________________________________________
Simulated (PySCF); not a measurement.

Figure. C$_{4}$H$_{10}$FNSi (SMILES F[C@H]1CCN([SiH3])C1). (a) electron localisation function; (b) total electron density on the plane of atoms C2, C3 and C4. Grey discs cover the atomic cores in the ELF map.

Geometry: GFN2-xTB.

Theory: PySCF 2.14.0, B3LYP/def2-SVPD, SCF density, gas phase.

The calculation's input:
________________________________________

**Work instruction**: Reproduce all the entries above. Match them exactly.

**Task result**:
Simulated (PySCF); not a measurement.

Figure. C$_{4}$H$_{10}$FNSi (SMILES F[C@H]1CCN([SiH3])C1). (a) electron localisation function; (b) total electron density on the plane of atoms C2, C3 and C4. Grey discs cover the atomic cores in the ELF map.

Geometry: GFN2-xTB.

Theory: PySCF 2.14.0, B3LYP/def2-SVPD, SCF density, gas phase.

The calculation's input:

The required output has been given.